• **GIVEN RECORDS**
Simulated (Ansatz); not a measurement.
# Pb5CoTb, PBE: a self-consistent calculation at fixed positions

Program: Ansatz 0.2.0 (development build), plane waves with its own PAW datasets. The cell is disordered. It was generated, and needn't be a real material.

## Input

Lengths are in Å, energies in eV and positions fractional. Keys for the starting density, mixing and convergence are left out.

• **ACTIVITY**
Each record, from first to last, should be returned verbatim.

• **WRITTEN RESPONSE**
Simulated (Ansatz); not a measurement.
# Pb5CoTb, PBE: a self-consistent calculation at fixed positions

Program: Ansatz 0.2.0 (development build), plane waves with its own PAW datasets. The cell is disordered. It was generated, and needn't be a real material.

## Input

Lengths are in Å, energies in eV and positions fractional. Keys for the starting density, mixing and convergence are left out.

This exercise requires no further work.